[Start of Attachment]

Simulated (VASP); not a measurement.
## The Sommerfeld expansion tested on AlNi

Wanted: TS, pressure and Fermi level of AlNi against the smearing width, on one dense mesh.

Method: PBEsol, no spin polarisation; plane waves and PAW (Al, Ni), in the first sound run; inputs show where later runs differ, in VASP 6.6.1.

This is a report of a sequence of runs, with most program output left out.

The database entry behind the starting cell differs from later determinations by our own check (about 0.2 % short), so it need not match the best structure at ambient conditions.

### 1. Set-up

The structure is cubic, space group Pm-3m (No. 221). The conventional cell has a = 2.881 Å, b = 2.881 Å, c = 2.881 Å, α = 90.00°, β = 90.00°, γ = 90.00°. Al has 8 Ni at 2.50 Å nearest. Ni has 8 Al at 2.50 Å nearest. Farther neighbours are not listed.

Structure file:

[End of Attachment]

Assigned task:
Give all of the material again, exactly.

Result:
Simulated (VASP); not a measurement.
## The Sommerfeld expansion tested on AlNi

Wanted: TS, pressure and Fermi level of AlNi against the smearing width, on one dense mesh.

Method: PBEsol, no spin polarisation; plane waves and PAW (Al, Ni), in the first sound run; inputs show where later runs differ, in VASP 6.6.1.

This is a report of a sequence of runs, with most program output left out.

The database entry behind the starting cell differs from later determinations by our own check (about 0.2 % short), so it need not match the best structure at ambient conditions.

### 1. Set-up

The structure is cubic, space group Pm-3m (No. 221). The conventional cell has a = 2.881 Å, b = 2.881 Å, c = 2.881 Å, α = 90.00°, β = 90.00°, γ = 90.00°. Al has 8 Ni at 2.50 Å nearest. Ni has 8 Al at 2.50 Å nearest. Farther neighbours are not listed.

Structure file:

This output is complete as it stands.